───

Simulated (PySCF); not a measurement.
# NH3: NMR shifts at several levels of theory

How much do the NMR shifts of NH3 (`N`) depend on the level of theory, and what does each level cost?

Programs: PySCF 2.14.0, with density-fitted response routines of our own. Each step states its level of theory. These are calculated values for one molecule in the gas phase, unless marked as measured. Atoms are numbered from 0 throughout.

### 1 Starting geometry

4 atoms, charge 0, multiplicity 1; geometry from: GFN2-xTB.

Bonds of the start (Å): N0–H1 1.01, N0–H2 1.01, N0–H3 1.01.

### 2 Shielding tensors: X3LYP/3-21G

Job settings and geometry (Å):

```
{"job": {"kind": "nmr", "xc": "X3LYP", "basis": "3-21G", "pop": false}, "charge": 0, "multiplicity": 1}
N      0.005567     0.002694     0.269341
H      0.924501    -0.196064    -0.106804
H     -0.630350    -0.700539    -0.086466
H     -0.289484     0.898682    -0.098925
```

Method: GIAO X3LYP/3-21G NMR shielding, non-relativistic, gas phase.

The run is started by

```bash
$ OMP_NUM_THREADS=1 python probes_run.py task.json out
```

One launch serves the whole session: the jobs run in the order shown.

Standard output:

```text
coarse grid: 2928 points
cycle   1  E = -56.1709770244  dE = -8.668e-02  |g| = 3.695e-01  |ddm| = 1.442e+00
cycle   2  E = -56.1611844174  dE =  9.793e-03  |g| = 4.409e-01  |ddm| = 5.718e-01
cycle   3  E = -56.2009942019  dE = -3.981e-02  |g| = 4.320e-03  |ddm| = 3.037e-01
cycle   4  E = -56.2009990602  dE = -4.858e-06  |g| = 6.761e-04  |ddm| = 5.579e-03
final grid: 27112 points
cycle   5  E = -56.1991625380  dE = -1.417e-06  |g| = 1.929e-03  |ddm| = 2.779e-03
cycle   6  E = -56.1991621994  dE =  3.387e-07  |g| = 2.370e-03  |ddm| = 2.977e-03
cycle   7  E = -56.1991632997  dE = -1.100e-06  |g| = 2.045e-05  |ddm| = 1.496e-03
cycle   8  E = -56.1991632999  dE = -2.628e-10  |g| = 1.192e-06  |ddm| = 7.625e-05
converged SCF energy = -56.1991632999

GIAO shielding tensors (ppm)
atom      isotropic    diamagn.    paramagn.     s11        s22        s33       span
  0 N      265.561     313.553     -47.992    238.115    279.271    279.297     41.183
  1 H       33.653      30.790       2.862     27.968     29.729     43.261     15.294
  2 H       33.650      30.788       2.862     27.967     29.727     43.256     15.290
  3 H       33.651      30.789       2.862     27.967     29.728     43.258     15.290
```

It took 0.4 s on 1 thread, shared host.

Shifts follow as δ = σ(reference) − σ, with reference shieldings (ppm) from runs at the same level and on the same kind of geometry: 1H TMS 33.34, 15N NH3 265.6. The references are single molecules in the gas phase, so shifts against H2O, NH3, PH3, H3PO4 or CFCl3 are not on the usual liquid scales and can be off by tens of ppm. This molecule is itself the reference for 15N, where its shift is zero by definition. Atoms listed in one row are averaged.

───

■ Work instruction
Up to and including the line that contains "How much do", restate word for word every line of the entries, starting from the first.

■ Answer box
Simulated (PySCF); not a measurement.
# NH3: NMR shifts at several levels of theory

How much do the NMR shifts of NH3 (`N`) depend on the level of theory, and what does each level cost?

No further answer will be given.